Exercise data:
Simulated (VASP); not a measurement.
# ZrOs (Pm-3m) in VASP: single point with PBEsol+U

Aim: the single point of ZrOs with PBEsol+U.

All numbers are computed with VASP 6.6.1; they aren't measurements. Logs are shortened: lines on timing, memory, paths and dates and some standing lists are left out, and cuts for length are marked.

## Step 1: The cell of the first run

Assignment:
Write down all of the records again, word for word.

Your solution:
Simulated (VASP); not a measurement.
# ZrOs (Pm-3m) in VASP: single point with PBEsol+U

Aim: the single point of ZrOs with PBEsol+U.

All numbers are computed with VASP 6.6.1; they aren't measurements. Logs are shortened: lines on timing, memory, paths and dates and some standing lists are left out, and cuts for length are marked.

## Step 1: The cell of the first run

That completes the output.